Start of Dataset entries

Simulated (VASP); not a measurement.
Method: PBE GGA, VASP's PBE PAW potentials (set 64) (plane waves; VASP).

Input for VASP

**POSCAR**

End of Dataset entries

**Work request:** Print only what lies in the material above starting at the line with "Method: PBE GGA, VASP's" and ending at the line with "Input for VASP", every line exactly as given.

**Your solution:**
Method: PBE GGA, VASP's PBE PAW potentials (set 64) (plane waves; VASP).

Input for VASP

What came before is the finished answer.